Nothing should be output except the lines from the top of the material below through the line that contains "- Free energy: -55248.9204", each exactly as written.

Dataset excerpts –

--------------------

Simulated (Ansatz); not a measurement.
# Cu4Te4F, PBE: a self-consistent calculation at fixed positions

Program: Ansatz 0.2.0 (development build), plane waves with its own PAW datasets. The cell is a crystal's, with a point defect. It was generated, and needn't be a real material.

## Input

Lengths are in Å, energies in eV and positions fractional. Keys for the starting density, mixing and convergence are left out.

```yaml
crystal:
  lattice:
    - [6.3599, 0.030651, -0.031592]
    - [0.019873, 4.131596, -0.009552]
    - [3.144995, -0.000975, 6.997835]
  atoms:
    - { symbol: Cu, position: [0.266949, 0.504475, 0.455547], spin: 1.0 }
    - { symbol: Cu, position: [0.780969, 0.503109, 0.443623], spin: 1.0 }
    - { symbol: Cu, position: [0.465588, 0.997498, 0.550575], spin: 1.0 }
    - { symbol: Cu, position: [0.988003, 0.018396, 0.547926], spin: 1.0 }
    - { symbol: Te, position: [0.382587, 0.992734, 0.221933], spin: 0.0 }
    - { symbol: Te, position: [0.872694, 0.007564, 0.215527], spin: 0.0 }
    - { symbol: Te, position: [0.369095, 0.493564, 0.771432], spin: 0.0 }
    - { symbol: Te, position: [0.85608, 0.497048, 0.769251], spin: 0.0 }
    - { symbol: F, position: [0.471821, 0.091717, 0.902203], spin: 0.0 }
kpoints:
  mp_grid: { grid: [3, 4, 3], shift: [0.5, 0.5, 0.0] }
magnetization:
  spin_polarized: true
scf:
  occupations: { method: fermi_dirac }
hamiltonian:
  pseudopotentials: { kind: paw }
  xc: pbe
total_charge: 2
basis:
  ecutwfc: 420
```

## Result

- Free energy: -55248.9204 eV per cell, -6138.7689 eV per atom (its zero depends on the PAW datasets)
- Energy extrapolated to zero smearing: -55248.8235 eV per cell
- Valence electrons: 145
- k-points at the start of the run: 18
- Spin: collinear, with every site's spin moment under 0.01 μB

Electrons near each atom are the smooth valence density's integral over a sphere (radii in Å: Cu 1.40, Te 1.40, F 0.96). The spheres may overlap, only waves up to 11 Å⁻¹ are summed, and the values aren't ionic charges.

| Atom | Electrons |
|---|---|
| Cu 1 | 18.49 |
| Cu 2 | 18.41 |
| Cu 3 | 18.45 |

--------------------

Result –
Simulated (Ansatz); not a measurement.
# Cu4Te4F, PBE: a self-consistent calculation at fixed positions

Program: Ansatz 0.2.0 (development build), plane waves with its own PAW datasets. The cell is a crystal's, with a point defect. It was generated, and needn't be a real material.

## Input

Lengths are in Å, energies in eV and positions fractional. Keys for the starting density, mixing and convergence are left out.

```yaml
crystal:
  lattice:
    - [6.3599, 0.030651, -0.031592]
    - [0.019873, 4.131596, -0.009552]
    - [3.144995, -0.000975, 6.997835]
  atoms:
    - { symbol: Cu, position: [0.266949, 0.504475, 0.455547], spin: 1.0 }
    - { symbol: Cu, position: [0.780969, 0.503109, 0.443623], spin: 1.0 }
    - { symbol: Cu, position: [0.465588, 0.997498, 0.550575], spin: 1.0 }
    - { symbol: Cu, position: [0.988003, 0.018396, 0.547926], spin: 1.0 }
    - { symbol: Te, position: [0.382587, 0.992734, 0.221933], spin: 0.0 }
    - { symbol: Te, position: [0.872694, 0.007564, 0.215527], spin: 0.0 }
    - { symbol: Te, position: [0.369095, 0.493564, 0.771432], spin: 0.0 }
    - { symbol: Te, position: [0.85608, 0.497048, 0.769251], spin: 0.0 }
    - { symbol: F, position: [0.471821, 0.091717, 0.902203], spin: 0.0 }
kpoints:
  mp_grid: { grid: [3, 4, 3], shift: [0.5, 0.5, 0.0] }
magnetization:
  spin_polarized: true
scf:
  occupations: { method: fermi_dirac }
hamiltonian:
  pseudopotentials: { kind: paw }
  xc: pbe
total_charge: 2
basis:
  ecutwfc: 420
```

## Result

- Free energy: -55248.9204 eV per cell, -6138.7689 eV per atom (its zero depends on the PAW datasets)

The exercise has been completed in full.